··· Given information ···
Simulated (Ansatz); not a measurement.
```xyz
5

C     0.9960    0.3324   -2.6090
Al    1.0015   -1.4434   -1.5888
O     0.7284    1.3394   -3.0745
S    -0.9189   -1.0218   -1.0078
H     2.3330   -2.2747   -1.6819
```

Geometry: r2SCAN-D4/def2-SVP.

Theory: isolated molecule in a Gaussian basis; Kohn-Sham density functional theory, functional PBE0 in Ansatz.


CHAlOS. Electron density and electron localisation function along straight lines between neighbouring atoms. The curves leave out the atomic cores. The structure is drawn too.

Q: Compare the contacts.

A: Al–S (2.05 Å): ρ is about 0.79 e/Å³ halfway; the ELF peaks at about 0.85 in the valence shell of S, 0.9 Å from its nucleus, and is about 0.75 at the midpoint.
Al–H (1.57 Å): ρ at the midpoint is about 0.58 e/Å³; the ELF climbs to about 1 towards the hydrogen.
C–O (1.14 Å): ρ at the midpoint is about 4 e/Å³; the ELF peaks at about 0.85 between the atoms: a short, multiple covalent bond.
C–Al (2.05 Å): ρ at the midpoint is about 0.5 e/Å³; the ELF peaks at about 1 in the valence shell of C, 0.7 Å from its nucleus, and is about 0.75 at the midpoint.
···

Action item -> Beginning at the line with "A: Al–S (2.05" and stopping after the line with "C–O (1.14 Å): ρ", please write out every line of the data above exactly and nothing else.

Exercise response ->
A: Al–S (2.05 Å): ρ is about 0.79 e/Å³ halfway; the ELF peaks at about 0.85 in the valence shell of S, 0.9 Å from its nucleus, and is about 0.75 at the midpoint.
Al–H (1.57 Å): ρ at the midpoint is about 0.58 e/Å³; the ELF climbs to about 1 towards the hydrogen.
C–O (1.14 Å): ρ at the midpoint is about 4 e/Å³; the ELF peaks at about 0.85 between the atoms: a short, multiple covalent bond.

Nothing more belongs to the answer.